ASSIGNED TASK: Every record must be written out once more, with nothing added or omitted.

::::::::::
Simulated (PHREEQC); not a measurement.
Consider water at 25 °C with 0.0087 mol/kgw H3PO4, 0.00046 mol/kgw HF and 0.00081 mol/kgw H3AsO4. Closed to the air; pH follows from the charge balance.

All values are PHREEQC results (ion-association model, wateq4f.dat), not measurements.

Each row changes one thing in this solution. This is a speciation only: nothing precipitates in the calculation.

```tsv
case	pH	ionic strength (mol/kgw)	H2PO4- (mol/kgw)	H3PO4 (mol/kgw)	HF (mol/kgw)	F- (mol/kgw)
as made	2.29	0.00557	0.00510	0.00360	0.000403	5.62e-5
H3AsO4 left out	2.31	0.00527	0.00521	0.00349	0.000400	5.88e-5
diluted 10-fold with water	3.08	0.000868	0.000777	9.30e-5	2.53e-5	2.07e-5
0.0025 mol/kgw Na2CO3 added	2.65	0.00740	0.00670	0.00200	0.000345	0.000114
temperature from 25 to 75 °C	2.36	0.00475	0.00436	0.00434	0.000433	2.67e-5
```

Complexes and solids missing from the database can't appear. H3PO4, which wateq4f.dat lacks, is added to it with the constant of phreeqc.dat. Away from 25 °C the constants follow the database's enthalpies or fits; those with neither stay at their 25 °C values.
::::::::::

ANSWER SPACE:
Simulated (PHREEQC); not a measurement.
Consider water at 25 °C with 0.0087 mol/kgw H3PO4, 0.00046 mol/kgw HF and 0.00081 mol/kgw H3AsO4. Closed to the air; pH follows from the charge balance.

All values are PHREEQC results (ion-association model, wateq4f.dat), not measurements.

Each row changes one thing in this solution. This is a speciation only: nothing precipitates in the calculation.

```tsv
case	pH	ionic strength (mol/kgw)	H2PO4- (mol/kgw)	H3PO4 (mol/kgw)	HF (mol/kgw)	F- (mol/kgw)
as made	2.29	0.00557	0.00510	0.00360	0.000403	5.62e-5
H3AsO4 left out	2.31	0.00527	0.00521	0.00349	0.000400	5.88e-5
diluted 10-fold with water	3.08	0.000868	0.000777	9.30e-5	2.53e-5	2.07e-5
0.0025 mol/kgw Na2CO3 added	2.65	0.00740	0.00670	0.00200	0.000345	0.000114
temperature from 25 to 75 °C	2.36	0.00475	0.00436	0.00434	0.000433	2.67e-5
```

Complexes and solids missing from the database can't appear. H3PO4, which wateq4f.dat lacks, is added to it with the constant of phreeqc.dat. Away from 25 °C the constants follow the database's enthalpies or fits; those with neither stay at their 25 °C values.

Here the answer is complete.